## Task item
Make an exact copy of all the data.

## Material supplied
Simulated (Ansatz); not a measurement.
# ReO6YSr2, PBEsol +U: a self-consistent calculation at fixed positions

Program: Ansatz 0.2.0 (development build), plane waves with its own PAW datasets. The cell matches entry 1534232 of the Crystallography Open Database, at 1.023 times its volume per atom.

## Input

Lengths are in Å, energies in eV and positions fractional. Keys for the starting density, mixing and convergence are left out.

## Answer space
Simulated (Ansatz); not a measurement.
# ReO6YSr2, PBEsol +U: a self-consistent calculation at fixed positions

Program: Ansatz 0.2.0 (development build), plane waves with its own PAW datasets. The cell matches entry 1534232 of the Crystallography Open Database, at 1.023 times its volume per atom.

## Input

Lengths are in Å, energies in eV and positions fractional. Keys for the starting density, mixing and convergence are left out.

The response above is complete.